● ACTIVITY: Reproduce, from the lines below, exactly the stretch that begins at the line containing "N 4 | 4.34 |" and ends at the line containing "21.8 | -8.20 |", both included.

┌────────

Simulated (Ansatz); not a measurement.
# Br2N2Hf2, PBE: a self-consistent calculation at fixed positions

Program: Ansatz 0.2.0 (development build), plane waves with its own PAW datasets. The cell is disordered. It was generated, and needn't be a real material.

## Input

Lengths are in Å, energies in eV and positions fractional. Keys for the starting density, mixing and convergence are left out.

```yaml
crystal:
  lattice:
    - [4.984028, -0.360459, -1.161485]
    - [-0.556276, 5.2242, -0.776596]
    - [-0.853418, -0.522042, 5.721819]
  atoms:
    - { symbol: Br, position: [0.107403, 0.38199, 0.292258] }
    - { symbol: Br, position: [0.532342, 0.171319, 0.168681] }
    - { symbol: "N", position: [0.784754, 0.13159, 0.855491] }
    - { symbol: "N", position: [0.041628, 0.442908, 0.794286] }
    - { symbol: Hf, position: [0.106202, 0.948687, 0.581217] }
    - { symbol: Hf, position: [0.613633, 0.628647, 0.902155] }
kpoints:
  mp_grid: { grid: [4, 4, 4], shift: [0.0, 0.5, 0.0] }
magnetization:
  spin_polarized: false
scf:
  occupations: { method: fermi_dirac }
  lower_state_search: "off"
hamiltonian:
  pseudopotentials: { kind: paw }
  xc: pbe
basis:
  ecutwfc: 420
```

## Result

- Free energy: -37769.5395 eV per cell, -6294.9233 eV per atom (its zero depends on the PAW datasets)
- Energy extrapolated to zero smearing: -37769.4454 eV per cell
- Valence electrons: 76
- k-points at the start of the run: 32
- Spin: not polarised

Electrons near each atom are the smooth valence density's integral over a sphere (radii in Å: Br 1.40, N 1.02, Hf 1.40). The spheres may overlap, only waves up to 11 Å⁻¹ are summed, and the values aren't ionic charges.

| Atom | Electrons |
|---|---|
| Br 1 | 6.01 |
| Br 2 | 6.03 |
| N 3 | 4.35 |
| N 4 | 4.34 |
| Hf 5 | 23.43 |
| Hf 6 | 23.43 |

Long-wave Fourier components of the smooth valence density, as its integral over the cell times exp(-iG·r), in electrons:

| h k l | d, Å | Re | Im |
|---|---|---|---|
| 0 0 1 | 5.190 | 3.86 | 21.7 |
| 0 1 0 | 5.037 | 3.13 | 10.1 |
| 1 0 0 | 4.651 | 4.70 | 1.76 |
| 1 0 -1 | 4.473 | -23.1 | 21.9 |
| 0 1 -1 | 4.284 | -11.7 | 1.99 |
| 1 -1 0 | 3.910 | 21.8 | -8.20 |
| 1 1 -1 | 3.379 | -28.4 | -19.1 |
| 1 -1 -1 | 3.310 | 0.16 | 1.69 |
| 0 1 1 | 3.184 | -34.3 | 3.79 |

└────────

● SOLUTION:
| N 4 | 4.34 |
| Hf 5 | 23.43 |
| Hf 6 | 23.43 |

Long-wave Fourier components of the smooth valence density, as its integral over the cell times exp(-iG·r), in electrons:

| h k l | d, Å | Re | Im |
|---|---|---|---|
| 0 0 1 | 5.190 | 3.86 | 21.7 |
| 0 1 0 | 5.037 | 3.13 | 10.1 |
| 1 0 0 | 4.651 | 4.70 | 1.76 |
| 1 0 -1 | 4.473 | -23.1 | 21.9 |
| 0 1 -1 | 4.284 | -11.7 | 1.99 |
| 1 -1 0 | 3.910 | 21.8 | -8.20 |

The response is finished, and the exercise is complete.